◆ Action item:
The records below must be copied in full, exactly as they read.

◆ Data:
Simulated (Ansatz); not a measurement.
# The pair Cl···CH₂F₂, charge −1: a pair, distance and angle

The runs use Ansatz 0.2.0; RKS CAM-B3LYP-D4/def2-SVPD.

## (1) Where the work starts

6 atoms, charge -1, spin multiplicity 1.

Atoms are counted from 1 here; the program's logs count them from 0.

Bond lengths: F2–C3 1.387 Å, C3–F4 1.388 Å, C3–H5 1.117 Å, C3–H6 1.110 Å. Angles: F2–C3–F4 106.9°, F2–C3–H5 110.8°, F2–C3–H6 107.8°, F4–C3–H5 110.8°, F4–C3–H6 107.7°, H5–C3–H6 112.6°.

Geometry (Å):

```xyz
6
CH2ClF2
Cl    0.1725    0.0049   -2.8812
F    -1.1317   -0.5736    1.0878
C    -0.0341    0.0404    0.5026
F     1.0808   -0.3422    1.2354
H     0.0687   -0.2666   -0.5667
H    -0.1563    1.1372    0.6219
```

◆ Response:
Simulated (Ansatz); not a measurement.
# The pair Cl···CH₂F₂, charge −1: a pair, distance and angle

The runs use Ansatz 0.2.0; RKS CAM-B3LYP-D4/def2-SVPD.

## (1) Where the work starts

6 atoms, charge -1, spin multiplicity 1.

Atoms are counted from 1 here; the program's logs count them from 0.

Bond lengths: F2–C3 1.387 Å, C3–F4 1.388 Å, C3–H5 1.117 Å, C3–H6 1.110 Å. Angles: F2–C3–F4 106.9°, F2–C3–H5 110.8°, F2–C3–H6 107.8°, F4–C3–H5 110.8°, F4–C3–H6 107.7°, H5–C3–H6 112.6°.

Geometry (Å):

```xyz
6
CH2ClF2
Cl    0.1725    0.0049   -2.8812
F    -1.1317   -0.5736    1.0878
C    -0.0341    0.0404    0.5026
F     1.0808   -0.3422    1.2354
H     0.0687   -0.2666   -0.5667
H    -0.1563    1.1372    0.6219
```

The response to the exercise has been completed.